Supplied records >>
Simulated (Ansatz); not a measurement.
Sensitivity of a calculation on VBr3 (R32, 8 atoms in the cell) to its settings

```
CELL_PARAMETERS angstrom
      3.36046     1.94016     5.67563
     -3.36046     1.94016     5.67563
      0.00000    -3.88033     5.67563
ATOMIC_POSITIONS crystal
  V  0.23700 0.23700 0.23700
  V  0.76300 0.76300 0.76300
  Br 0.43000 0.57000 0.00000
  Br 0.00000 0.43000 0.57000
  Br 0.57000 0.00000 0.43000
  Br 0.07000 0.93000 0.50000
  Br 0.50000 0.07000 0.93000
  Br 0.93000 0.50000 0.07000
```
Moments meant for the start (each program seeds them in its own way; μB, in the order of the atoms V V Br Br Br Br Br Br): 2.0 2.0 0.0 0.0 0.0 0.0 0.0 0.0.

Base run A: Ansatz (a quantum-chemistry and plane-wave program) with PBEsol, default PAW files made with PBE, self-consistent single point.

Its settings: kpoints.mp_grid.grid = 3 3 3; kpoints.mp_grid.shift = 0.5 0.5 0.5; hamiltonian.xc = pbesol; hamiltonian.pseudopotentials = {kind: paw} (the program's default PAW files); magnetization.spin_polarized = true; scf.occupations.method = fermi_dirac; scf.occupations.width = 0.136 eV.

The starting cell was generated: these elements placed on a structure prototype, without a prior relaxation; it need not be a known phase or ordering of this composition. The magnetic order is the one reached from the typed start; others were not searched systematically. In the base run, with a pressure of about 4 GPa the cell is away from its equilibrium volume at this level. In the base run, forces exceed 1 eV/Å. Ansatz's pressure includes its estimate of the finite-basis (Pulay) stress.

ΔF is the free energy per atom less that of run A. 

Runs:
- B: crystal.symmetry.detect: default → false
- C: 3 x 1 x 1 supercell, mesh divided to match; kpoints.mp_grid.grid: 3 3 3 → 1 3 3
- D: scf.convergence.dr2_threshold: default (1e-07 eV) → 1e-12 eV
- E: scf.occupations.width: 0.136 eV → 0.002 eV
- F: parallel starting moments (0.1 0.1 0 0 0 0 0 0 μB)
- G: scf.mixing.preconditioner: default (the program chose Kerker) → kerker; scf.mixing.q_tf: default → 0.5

Action item >> Among the entries above, find the line with "Its settings: kpoints.mp_grid.grid" and the line with "- F: parallel"; give again exactly these two lines and all lines between them.

Answer box >>
Its settings: kpoints.mp_grid.grid = 3 3 3; kpoints.mp_grid.shift = 0.5 0.5 0.5; hamiltonian.xc = pbesol; hamiltonian.pseudopotentials = {kind: paw} (the program's default PAW files); magnetization.spin_polarized = true; scf.occupations.method = fermi_dirac; scf.occupations.width = 0.136 eV.

The starting cell was generated: these elements placed on a structure prototype, without a prior relaxation; it need not be a known phase or ordering of this composition. The magnetic order is the one reached from the typed start; others were not searched systematically. In the base run, with a pressure of about 4 GPa the cell is away from its equilibrium volume at this level. In the base run, forces exceed 1 eV/Å. Ansatz's pressure includes its estimate of the finite-basis (Pulay) stress.

ΔF is the free energy per atom less that of run A. 

Runs:
- B: crystal.symmetry.detect: default → false
- C: 3 x 1 x 1 supercell, mesh divided to match; kpoints.mp_grid.grid: 3 3 3 → 1 3 3
- D: scf.convergence.dr2_threshold: default (1e-07 eV) → 1e-12 eV
- E: scf.occupations.width: 0.136 eV → 0.002 eV
- F: parallel starting moments (0.1 0.1 0 0 0 0 0 0 μB)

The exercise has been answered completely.